_Assignment:_ Reproduce the records below exactly, but only between the lines holding "Program: VASP 6.6.1." and "The cell holds", inclusive.

****************************************
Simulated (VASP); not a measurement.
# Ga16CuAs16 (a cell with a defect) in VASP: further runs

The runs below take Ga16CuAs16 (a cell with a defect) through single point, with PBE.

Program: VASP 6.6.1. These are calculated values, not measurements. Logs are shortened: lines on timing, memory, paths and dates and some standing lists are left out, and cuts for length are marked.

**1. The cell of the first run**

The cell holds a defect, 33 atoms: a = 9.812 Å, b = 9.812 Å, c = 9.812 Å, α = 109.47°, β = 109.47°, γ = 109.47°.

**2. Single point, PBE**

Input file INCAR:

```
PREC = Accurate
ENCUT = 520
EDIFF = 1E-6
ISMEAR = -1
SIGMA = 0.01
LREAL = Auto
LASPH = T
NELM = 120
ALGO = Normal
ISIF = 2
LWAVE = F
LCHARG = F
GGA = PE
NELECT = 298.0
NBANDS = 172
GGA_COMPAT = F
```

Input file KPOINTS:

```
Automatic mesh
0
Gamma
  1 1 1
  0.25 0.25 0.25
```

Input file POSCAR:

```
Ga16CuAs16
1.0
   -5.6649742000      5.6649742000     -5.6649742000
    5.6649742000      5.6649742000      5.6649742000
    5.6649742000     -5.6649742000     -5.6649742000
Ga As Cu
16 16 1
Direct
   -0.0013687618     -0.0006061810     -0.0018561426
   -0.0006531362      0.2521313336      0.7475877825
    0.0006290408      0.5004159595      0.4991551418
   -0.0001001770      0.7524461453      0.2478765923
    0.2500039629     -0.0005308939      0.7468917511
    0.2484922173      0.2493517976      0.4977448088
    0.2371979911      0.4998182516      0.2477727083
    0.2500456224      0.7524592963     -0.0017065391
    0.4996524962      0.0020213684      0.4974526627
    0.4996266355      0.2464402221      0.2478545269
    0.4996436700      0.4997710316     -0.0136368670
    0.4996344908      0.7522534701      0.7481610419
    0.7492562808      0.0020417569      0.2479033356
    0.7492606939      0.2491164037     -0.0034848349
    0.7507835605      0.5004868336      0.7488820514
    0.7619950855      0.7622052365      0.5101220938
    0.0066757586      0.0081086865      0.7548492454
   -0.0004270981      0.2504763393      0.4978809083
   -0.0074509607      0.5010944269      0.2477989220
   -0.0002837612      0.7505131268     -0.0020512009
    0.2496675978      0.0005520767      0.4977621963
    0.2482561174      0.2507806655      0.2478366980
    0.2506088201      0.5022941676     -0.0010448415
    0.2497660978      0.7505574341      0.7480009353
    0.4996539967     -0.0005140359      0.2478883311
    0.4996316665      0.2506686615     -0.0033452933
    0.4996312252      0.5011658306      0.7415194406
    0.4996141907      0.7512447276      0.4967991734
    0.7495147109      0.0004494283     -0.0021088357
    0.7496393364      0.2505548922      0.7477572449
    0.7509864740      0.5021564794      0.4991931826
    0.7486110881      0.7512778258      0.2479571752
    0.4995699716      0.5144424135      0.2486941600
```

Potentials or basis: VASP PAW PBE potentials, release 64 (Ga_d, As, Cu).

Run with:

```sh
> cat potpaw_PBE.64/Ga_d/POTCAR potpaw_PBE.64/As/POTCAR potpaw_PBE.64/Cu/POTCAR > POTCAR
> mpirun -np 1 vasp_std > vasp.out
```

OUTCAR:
****************************************

_Response:_
Program: VASP 6.6.1. These are calculated values, not measurements. Logs are shortened: lines on timing, memory, paths and dates and some standing lists are left out, and cuts for length are marked.

**1. The cell of the first run**

The cell holds a defect, 33 atoms: a = 9.812 Å, b = 9.812 Å, c = 9.812 Å, α = 109.47°, β = 109.47°, γ = 109.47°.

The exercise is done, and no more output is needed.